> [ACTION ITEM] Each entry must appear in the answer exactly as given.

===== RECORDS PROVIDED

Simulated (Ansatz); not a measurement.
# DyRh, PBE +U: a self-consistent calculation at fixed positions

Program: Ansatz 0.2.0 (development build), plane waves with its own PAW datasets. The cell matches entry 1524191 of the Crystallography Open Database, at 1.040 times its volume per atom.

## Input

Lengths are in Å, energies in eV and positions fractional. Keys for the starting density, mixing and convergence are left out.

==========

> [WRITTEN ANSWER]
Simulated (Ansatz); not a measurement.
# DyRh, PBE +U: a self-consistent calculation at fixed positions

Program: Ansatz 0.2.0 (development build), plane waves with its own PAW datasets. The cell matches entry 1524191 of the Crystallography Open Database, at 1.040 times its volume per atom.

## Input

Lengths are in Å, energies in eV and positions fractional. Keys for the starting density, mixing and convergence are left out.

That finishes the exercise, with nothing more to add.